Where the line with "- Valence electrons: 31" appears below, start writing out lines exactly, and finish with the line with "Long-wave Fourier components", which is included; write out nothing else.

START DATASET RECORDS

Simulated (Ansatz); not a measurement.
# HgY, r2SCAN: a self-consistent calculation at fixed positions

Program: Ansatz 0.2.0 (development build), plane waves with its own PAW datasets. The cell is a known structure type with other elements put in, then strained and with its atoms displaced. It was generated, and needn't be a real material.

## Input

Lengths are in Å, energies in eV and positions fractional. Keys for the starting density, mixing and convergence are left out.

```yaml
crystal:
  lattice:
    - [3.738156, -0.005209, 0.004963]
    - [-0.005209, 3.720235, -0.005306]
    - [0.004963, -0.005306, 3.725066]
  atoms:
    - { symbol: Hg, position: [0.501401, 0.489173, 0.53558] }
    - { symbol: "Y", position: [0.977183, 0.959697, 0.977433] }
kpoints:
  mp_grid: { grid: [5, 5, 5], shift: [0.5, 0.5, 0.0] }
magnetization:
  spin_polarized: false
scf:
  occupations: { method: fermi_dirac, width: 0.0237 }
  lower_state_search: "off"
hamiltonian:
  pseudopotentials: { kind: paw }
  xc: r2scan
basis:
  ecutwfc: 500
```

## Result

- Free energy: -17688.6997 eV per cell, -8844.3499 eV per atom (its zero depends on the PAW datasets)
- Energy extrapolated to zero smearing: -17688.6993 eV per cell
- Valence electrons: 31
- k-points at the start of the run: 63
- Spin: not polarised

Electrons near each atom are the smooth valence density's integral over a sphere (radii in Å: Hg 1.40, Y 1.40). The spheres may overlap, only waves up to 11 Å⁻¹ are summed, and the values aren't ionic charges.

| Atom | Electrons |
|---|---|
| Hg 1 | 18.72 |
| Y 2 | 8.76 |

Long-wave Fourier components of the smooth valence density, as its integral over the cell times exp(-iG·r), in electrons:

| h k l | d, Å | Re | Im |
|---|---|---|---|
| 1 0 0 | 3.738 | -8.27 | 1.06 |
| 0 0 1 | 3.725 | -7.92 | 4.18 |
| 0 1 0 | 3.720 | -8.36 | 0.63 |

END DATASET RECORDS

• **YOUR RESPONSE**
- Valence electrons: 31
- k-points at the start of the run: 63
- Spin: not polarised

Electrons near each atom are the smooth valence density's integral over a sphere (radii in Å: Hg 1.40, Y 1.40). The spheres may overlap, only waves up to 11 Å⁻¹ are summed, and the values aren't ionic charges.

| Atom | Electrons |
|---|---|
| Hg 1 | 18.72 |
| Y 2 | 8.76 |

Long-wave Fourier components of the smooth valence density, as its integral over the cell times exp(-iG·r), in electrons:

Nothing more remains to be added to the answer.